All the records below must be returned exactly as they stand.

• • •

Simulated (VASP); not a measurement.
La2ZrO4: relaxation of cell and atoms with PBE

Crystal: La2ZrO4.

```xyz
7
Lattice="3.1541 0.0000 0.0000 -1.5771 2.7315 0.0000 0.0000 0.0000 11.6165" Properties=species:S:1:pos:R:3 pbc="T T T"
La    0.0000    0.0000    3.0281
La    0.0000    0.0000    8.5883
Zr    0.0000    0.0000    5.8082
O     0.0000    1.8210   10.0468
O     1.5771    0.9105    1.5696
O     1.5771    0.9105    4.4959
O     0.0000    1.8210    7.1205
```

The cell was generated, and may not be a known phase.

• • •

RESPONSE AREA:
Simulated (VASP); not a measurement.
La2ZrO4: relaxation of cell and atoms with PBE

Crystal: La2ZrO4.

```xyz
7
Lattice="3.1541 0.0000 0.0000 -1.5771 2.7315 0.0000 0.0000 0.0000 11.6165" Properties=species:S:1:pos:R:3 pbc="T T T"
La    0.0000    0.0000    3.0281
La    0.0000    0.0000    8.5883
Zr    0.0000    0.0000    5.8082
O     0.0000    1.8210   10.0468
O     1.5771    0.9105    1.5696
O     1.5771    0.9105    4.4959
O     0.0000    1.8210    7.1205
```

The cell was generated, and may not be a known phase.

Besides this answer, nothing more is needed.